**** Supplied material ****

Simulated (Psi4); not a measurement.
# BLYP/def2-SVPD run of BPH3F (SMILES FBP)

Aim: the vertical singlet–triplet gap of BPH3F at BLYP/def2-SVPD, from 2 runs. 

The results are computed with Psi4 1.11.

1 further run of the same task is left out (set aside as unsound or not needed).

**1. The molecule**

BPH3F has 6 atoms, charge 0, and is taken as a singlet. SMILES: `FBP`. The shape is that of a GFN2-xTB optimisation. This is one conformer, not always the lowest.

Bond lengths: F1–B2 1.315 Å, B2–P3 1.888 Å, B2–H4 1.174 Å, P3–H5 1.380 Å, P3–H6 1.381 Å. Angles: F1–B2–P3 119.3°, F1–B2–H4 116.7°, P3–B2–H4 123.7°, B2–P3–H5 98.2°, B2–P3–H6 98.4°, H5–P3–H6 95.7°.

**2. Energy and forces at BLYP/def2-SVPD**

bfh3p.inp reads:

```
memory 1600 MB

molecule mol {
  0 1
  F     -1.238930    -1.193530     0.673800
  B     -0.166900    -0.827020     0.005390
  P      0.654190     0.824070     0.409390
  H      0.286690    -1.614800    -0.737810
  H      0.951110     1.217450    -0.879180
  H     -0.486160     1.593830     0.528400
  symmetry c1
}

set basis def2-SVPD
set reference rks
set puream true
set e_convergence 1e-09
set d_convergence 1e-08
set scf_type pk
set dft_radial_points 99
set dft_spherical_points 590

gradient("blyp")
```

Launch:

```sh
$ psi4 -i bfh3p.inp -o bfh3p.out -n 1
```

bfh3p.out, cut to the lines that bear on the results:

****

> [Action item]:
Each line of the material above needs to be quoted exactly, please.

> [Written response]:
Simulated (Psi4); not a measurement.
# BLYP/def2-SVPD run of BPH3F (SMILES FBP)

Aim: the vertical singlet–triplet gap of BPH3F at BLYP/def2-SVPD, from 2 runs. 

The results are computed with Psi4 1.11.

1 further run of the same task is left out (set aside as unsound or not needed).

**1. The molecule**

BPH3F has 6 atoms, charge 0, and is taken as a singlet. SMILES: `FBP`. The shape is that of a GFN2-xTB optimisation. This is one conformer, not always the lowest.

Bond lengths: F1–B2 1.315 Å, B2–P3 1.888 Å, B2–H4 1.174 Å, P3–H5 1.380 Å, P3–H6 1.381 Å. Angles: F1–B2–P3 119.3°, F1–B2–H4 116.7°, P3–B2–H4 123.7°, B2–P3–H5 98.2°, B2–P3–H6 98.4°, H5–P3–H6 95.7°.

**2. Energy and forces at BLYP/def2-SVPD**

bfh3p.inp reads:

```
memory 1600 MB

molecule mol {
  0 1
  F     -1.238930    -1.193530     0.673800
  B     -0.166900    -0.827020     0.005390
  P      0.654190     0.824070     0.409390
  H      0.286690    -1.614800    -0.737810
  H      0.951110     1.217450    -0.879180
  H     -0.486160     1.593830     0.528400
  symmetry c1
}

set basis def2-SVPD
set reference rks
set puream true
set e_convergence 1e-09
set d_convergence 1e-08
set scf_type pk
set dft_radial_points 99
set dft_spherical_points 590

gradient("blyp")
```

Launch:

```sh
$ psi4 -i bfh3p.inp -o bfh3p.out -n 1
```

bfh3p.out, cut to the lines that bear on the results:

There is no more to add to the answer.